▶ [ASSIGNED TASK]:
Starting with the first line of the records, write out each line exactly until you have included the line containing "Question: What does".

··· RECORDS PROVIDED ···
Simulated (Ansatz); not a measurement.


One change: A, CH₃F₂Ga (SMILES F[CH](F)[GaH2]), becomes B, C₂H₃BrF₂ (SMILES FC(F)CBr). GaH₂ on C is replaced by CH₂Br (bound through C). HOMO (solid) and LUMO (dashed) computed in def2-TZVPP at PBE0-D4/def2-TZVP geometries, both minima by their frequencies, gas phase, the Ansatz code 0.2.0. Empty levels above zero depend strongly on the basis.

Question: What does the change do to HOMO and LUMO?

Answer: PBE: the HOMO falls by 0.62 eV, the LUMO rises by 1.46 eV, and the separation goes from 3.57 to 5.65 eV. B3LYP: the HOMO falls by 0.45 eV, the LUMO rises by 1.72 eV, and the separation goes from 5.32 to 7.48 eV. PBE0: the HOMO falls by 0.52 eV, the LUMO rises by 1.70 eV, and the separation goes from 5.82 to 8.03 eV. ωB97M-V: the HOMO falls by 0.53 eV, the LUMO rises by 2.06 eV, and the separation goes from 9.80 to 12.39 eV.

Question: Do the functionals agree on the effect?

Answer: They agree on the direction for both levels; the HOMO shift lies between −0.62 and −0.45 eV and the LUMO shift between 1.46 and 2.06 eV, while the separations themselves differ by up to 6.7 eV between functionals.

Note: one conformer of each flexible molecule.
···

▶ [PROBLEM SOLUTION]:
Simulated (Ansatz); not a measurement.


One change: A, CH₃F₂Ga (SMILES F[CH](F)[GaH2]), becomes B, C₂H₃BrF₂ (SMILES FC(F)CBr). GaH₂ on C is replaced by CH₂Br (bound through C). HOMO (solid) and LUMO (dashed) computed in def2-TZVPP at PBE0-D4/def2-TZVP geometries, both minima by their frequencies, gas phase, the Ansatz code 0.2.0. Empty levels above zero depend strongly on the basis.

Question: What does the change do to HOMO and LUMO?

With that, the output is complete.